- _Requirement_:
Your answer must be an exact copy of every record below.

------ Source material ------

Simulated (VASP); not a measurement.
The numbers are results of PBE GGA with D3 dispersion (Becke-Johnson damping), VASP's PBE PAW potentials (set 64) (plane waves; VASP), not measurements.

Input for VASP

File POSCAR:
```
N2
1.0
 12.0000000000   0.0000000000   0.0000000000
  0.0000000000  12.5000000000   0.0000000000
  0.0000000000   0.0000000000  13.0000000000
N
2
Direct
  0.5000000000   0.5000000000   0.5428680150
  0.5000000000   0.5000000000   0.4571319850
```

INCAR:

------

- _Written response_:
Simulated (VASP); not a measurement.
The numbers are results of PBE GGA with D3 dispersion (Becke-Johnson damping), VASP's PBE PAW potentials (set 64) (plane waves; VASP), not measurements.

Input for VASP

File POSCAR:
```
N2
1.0
 12.0000000000   0.0000000000   0.0000000000
  0.0000000000  12.5000000000   0.0000000000
  0.0000000000   0.0000000000  13.0000000000
N
2
Direct
  0.5000000000   0.5000000000   0.5428680150
  0.5000000000   0.5000000000   0.4571319850
```

INCAR:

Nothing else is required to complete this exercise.